Work task: Word for word, transcribe all of the records.

--- START ---
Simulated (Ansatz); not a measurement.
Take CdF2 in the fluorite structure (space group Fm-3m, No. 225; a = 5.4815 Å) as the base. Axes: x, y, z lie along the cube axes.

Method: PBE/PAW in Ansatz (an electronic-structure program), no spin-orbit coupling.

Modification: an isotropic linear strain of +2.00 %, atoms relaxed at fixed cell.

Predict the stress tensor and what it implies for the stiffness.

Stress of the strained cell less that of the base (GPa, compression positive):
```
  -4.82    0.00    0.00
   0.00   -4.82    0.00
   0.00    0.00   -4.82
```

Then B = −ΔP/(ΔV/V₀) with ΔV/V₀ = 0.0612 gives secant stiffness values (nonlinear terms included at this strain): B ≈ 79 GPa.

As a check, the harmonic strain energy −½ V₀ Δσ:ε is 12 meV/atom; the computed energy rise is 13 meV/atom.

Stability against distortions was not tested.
--- END ---

Task solution:
Simulated (Ansatz); not a measurement.
Take CdF2 in the fluorite structure (space group Fm-3m, No. 225; a = 5.4815 Å) as the base. Axes: x, y, z lie along the cube axes.

Method: PBE/PAW in Ansatz (an electronic-structure program), no spin-orbit coupling.

Modification: an isotropic linear strain of +2.00 %, atoms relaxed at fixed cell.

Predict the stress tensor and what it implies for the stiffness.

Stress of the strained cell less that of the base (GPa, compression positive):
```
  -4.82    0.00    0.00
   0.00   -4.82    0.00
   0.00    0.00   -4.82
```

Then B = −ΔP/(ΔV/V₀) with ΔV/V₀ = 0.0612 gives secant stiffness values (nonlinear terms included at this strain): B ≈ 79 GPa.

As a check, the harmonic strain energy −½ V₀ Δσ:ε is 12 meV/atom; the computed energy rise is 13 meV/atom.

Stability against distortions was not tested.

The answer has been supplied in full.